WORK ITEM => Transcribe the data in full, keeping each line exactly as it appears.

SUPPLIED INFORMATION =>
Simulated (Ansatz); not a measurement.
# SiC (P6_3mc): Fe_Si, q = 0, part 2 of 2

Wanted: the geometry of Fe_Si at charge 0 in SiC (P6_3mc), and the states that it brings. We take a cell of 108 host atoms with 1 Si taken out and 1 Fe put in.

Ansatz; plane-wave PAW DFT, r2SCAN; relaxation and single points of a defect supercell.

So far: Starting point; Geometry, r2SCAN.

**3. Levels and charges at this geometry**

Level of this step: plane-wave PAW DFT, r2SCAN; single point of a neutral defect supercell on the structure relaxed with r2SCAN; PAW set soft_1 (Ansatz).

TASK SOLUTION =>
Simulated (Ansatz); not a measurement.
# SiC (P6_3mc): Fe_Si, q = 0, part 2 of 2

Wanted: the geometry of Fe_Si at charge 0 in SiC (P6_3mc), and the states that it brings. We take a cell of 108 host atoms with 1 Si taken out and 1 Fe put in.

Ansatz; plane-wave PAW DFT, r2SCAN; relaxation and single points of a defect supercell.

So far: Starting point; Geometry, r2SCAN.

**3. Levels and charges at this geometry**

Level of this step: plane-wave PAW DFT, r2SCAN; single point of a neutral defect supercell on the structure relaxed with r2SCAN; PAW set soft_1 (Ansatz).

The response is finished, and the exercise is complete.